-----
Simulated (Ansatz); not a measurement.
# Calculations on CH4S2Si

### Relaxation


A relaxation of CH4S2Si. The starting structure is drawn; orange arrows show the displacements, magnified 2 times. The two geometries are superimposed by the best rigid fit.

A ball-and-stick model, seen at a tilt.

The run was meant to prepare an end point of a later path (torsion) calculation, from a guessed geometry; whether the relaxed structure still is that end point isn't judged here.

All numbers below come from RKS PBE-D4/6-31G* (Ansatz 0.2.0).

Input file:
-----

Write out the data above again, word for word.

Simulated (Ansatz); not a measurement.
# Calculations on CH4S2Si

### Relaxation


A relaxation of CH4S2Si. The starting structure is drawn; orange arrows show the displacements, magnified 2 times. The two geometries are superimposed by the best rigid fit.

A ball-and-stick model, seen at a tilt.

The run was meant to prepare an end point of a later path (torsion) calculation, from a guessed geometry; whether the relaxed structure still is that end point isn't judged here.

All numbers below come from RKS PBE-D4/6-31G* (Ansatz 0.2.0).

Input file:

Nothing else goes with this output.